** SOURCE INFORMATION **
-*-

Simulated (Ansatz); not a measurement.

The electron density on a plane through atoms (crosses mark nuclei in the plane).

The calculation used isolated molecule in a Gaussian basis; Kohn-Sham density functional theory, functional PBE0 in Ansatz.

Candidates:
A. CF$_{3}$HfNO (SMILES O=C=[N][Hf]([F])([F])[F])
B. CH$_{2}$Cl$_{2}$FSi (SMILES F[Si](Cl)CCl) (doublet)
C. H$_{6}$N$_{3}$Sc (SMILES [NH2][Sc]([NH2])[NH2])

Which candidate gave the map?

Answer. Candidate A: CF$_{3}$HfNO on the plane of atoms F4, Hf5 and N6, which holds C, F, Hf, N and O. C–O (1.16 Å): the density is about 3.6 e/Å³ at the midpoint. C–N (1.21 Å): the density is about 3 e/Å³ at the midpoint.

-*-

From the first line of the listing above to the line with "Which candidate gave the map?", please transcribe each line exactly, both ends included, and nothing beyond that.

** RESULT **
Simulated (Ansatz); not a measurement.

The electron density on a plane through atoms (crosses mark nuclei in the plane).

The calculation used isolated molecule in a Gaussian basis; Kohn-Sham density functional theory, functional PBE0 in Ansatz.

Candidates:
A. CF$_{3}$HfNO (SMILES O=C=[N][Hf]([F])([F])[F])
B. CH$_{2}$Cl$_{2}$FSi (SMILES F[Si](Cl)CCl) (doublet)
C. H$_{6}$N$_{3}$Sc (SMILES [NH2][Sc]([NH2])[NH2])

Which candidate gave the map?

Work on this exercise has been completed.